Start of Study material
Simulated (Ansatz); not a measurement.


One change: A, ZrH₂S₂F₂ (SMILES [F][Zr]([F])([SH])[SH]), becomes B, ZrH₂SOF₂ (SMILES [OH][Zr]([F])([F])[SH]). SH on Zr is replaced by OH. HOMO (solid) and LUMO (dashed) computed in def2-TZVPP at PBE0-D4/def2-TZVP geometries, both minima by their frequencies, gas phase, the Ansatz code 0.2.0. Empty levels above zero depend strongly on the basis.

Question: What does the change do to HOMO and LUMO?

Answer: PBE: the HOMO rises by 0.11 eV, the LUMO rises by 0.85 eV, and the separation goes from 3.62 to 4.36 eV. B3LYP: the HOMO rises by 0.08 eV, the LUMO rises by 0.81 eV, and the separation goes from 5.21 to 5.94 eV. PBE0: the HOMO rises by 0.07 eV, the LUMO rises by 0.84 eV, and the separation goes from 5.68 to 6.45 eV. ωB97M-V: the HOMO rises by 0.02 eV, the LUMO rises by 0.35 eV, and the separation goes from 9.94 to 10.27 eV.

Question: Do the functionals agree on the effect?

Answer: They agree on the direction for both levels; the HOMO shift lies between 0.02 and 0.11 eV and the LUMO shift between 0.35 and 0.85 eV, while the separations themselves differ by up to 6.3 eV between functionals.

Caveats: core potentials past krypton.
End of Study material

- Assignment -
Every entry above must be copied exactly.

- Reply -
Simulated (Ansatz); not a measurement.


One change: A, ZrH₂S₂F₂ (SMILES [F][Zr]([F])([SH])[SH]), becomes B, ZrH₂SOF₂ (SMILES [OH][Zr]([F])([F])[SH]). SH on Zr is replaced by OH. HOMO (solid) and LUMO (dashed) computed in def2-TZVPP at PBE0-D4/def2-TZVP geometries, both minima by their frequencies, gas phase, the Ansatz code 0.2.0. Empty levels above zero depend strongly on the basis.

Question: What does the change do to HOMO and LUMO?

Answer: PBE: the HOMO rises by 0.11 eV, the LUMO rises by 0.85 eV, and the separation goes from 3.62 to 4.36 eV. B3LYP: the HOMO rises by 0.08 eV, the LUMO rises by 0.81 eV, and the separation goes from 5.21 to 5.94 eV. PBE0: the HOMO rises by 0.07 eV, the LUMO rises by 0.84 eV, and the separation goes from 5.68 to 6.45 eV. ωB97M-V: the HOMO rises by 0.02 eV, the LUMO rises by 0.35 eV, and the separation goes from 9.94 to 10.27 eV.

Question: Do the functionals agree on the effect?

Answer: They agree on the direction for both levels; the HOMO shift lies between 0.02 and 0.11 eV and the LUMO shift between 0.35 and 0.85 eV, while the separations themselves differ by up to 6.3 eV between functionals.

Caveats: core potentials past krypton.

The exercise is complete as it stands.